____ Provided material

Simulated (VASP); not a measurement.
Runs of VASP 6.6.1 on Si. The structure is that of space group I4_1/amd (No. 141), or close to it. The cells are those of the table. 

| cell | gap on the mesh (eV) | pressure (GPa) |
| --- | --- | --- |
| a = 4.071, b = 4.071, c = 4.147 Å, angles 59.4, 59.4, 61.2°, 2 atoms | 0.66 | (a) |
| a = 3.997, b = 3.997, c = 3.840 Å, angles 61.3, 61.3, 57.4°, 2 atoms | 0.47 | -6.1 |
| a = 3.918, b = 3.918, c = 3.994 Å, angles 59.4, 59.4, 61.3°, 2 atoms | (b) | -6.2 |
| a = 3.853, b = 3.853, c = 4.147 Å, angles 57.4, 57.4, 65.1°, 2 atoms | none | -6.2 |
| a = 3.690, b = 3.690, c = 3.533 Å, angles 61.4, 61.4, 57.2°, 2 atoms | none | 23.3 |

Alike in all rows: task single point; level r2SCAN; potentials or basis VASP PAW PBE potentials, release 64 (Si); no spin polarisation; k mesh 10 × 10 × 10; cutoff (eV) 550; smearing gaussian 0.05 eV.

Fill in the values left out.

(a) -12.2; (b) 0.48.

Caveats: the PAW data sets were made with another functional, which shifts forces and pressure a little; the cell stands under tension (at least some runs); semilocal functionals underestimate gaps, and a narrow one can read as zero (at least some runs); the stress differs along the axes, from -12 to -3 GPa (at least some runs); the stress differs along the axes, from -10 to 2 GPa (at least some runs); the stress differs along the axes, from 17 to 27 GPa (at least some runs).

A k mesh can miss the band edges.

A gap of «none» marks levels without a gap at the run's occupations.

________

Work instruction
In the listing above, locate the line containing "0.47 | -6.1 |" and the line containing "Caveats: the PAW", then transcribe both and every line between them verbatim.

Exercise response
| a = 3.997, b = 3.997, c = 3.840 Å, angles 61.3, 61.3, 57.4°, 2 atoms | 0.47 | -6.1 |
| a = 3.918, b = 3.918, c = 3.994 Å, angles 59.4, 59.4, 61.3°, 2 atoms | (b) | -6.2 |
| a = 3.853, b = 3.853, c = 4.147 Å, angles 57.4, 57.4, 65.1°, 2 atoms | none | -6.2 |
| a = 3.690, b = 3.690, c = 3.533 Å, angles 61.4, 61.4, 57.2°, 2 atoms | none | 23.3 |

Alike in all rows: task single point; level r2SCAN; potentials or basis VASP PAW PBE potentials, release 64 (Si); no spin polarisation; k mesh 10 × 10 × 10; cutoff (eV) 550; smearing gaussian 0.05 eV.

Fill in the values left out.

(a) -12.2; (b) 0.48.

Caveats: the PAW data sets were made with another functional, which shifts forces and pressure a little; the cell stands under tension (at least some runs); semilocal functionals underestimate gaps, and a narrow one can read as zero (at least some runs); the stress differs along the axes, from -12 to -3 GPa (at least some runs); the stress differs along the axes, from -10 to 2 GPa (at least some runs); the stress differs along the axes, from 17 to 27 GPa (at least some runs).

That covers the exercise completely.